[DATA EXTRACT — start]
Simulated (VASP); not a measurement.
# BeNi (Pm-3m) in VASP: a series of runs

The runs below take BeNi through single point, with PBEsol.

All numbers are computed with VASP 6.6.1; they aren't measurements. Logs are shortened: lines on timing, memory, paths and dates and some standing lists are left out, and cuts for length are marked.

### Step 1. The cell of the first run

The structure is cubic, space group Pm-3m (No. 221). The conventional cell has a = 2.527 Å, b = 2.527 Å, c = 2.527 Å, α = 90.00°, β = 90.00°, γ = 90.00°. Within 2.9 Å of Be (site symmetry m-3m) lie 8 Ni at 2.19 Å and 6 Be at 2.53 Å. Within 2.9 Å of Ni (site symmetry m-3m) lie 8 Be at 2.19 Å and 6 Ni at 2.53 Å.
[DATA EXTRACT — finish]

With no line omitted, copy all the data exactly.

## [RESPONSE BOX]
Simulated (VASP); not a measurement.
# BeNi (Pm-3m) in VASP: a series of runs

The runs below take BeNi through single point, with PBEsol.

All numbers are computed with VASP 6.6.1; they aren't measurements. Logs are shortened: lines on timing, memory, paths and dates and some standing lists are left out, and cuts for length are marked.

### Step 1. The cell of the first run

The structure is cubic, space group Pm-3m (No. 221). The conventional cell has a = 2.527 Å, b = 2.527 Å, c = 2.527 Å, α = 90.00°, β = 90.00°, γ = 90.00°. Within 2.9 Å of Be (site symmetry m-3m) lie 8 Ni at 2.19 Å and 6 Be at 2.53 Å. Within 2.9 Å of Ni (site symmetry m-3m) lie 8 Be at 2.19 Å and 6 Ni at 2.53 Å.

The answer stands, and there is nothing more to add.